*** Opening Extracted entries ***

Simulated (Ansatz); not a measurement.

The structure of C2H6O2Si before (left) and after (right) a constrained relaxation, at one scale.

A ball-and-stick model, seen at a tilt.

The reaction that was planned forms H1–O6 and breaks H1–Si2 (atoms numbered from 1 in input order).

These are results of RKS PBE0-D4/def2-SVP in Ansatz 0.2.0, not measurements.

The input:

*** Closing Extracted entries ***

-- Brief --
Begin at the line above that has "A ball-and-stick model, seen at a tilt." and stop after the line that has "These are results", copying each line exactly and adding nothing else.

-- Answer space --
A ball-and-stick model, seen at a tilt.

The reaction that was planned forms H1–O6 and breaks H1–Si2 (atoms numbered from 1 in input order).

These are results of RKS PBE0-D4/def2-SVP in Ansatz 0.2.0, not measurements.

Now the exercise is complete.